......

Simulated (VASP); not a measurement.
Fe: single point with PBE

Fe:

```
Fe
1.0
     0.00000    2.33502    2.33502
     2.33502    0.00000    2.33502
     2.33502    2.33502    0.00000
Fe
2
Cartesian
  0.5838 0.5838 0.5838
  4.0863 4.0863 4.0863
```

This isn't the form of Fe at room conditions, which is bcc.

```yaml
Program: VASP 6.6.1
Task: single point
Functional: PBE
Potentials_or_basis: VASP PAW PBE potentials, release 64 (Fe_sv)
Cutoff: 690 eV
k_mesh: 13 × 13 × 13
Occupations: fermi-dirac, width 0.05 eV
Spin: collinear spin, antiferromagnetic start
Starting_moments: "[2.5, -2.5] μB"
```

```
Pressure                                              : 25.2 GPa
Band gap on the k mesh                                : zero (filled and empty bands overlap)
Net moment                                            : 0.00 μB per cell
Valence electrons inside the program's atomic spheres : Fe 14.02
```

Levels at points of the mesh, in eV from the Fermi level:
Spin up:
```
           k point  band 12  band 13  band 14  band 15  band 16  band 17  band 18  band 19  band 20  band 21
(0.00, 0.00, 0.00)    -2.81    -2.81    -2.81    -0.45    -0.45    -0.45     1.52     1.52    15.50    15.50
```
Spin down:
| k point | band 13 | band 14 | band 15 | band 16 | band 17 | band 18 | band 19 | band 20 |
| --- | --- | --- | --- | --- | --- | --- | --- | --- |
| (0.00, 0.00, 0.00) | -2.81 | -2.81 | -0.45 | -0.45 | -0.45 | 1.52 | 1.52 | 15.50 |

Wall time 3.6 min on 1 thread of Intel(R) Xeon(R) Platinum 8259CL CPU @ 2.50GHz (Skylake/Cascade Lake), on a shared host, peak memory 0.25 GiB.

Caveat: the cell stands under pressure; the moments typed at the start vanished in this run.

......

BRIEF:
The lines above, from the first through the one containing "Wall time 3.6", must be restated word for word, with nothing added.

PROBLEM SOLUTION:
Simulated (VASP); not a measurement.
Fe: single point with PBE

Fe:

```
Fe
1.0
     0.00000    2.33502    2.33502
     2.33502    0.00000    2.33502
     2.33502    2.33502    0.00000
Fe
2
Cartesian
  0.5838 0.5838 0.5838
  4.0863 4.0863 4.0863
```

This isn't the form of Fe at room conditions, which is bcc.

```yaml
Program: VASP 6.6.1
Task: single point
Functional: PBE
Potentials_or_basis: VASP PAW PBE potentials, release 64 (Fe_sv)
Cutoff: 690 eV
k_mesh: 13 × 13 × 13
Occupations: fermi-dirac, width 0.05 eV
Spin: collinear spin, antiferromagnetic start
Starting_moments: "[2.5, -2.5] μB"
```

```
Pressure                                              : 25.2 GPa
Band gap on the k mesh                                : zero (filled and empty bands overlap)
Net moment                                            : 0.00 μB per cell
Valence electrons inside the program's atomic spheres : Fe 14.02
```

Levels at points of the mesh, in eV from the Fermi level:
Spin up:
```
           k point  band 12  band 13  band 14  band 15  band 16  band 17  band 18  band 19  band 20  band 21
(0.00, 0.00, 0.00)    -2.81    -2.81    -2.81    -0.45    -0.45    -0.45     1.52     1.52    15.50    15.50
```
Spin down:
| k point | band 13 | band 14 | band 15 | band 16 | band 17 | band 18 | band 19 | band 20 |
| --- | --- | --- | --- | --- | --- | --- | --- | --- |
| (0.00, 0.00, 0.00) | -2.81 | -2.81 | -0.45 | -0.45 | -0.45 | 1.52 | 1.52 | 15.50 |

Wall time 3.6 min on 1 thread of Intel(R) Xeon(R) Platinum 8259CL CPU @ 2.50GHz (Skylake/Cascade Lake), on a shared host, peak memory 0.25 GiB.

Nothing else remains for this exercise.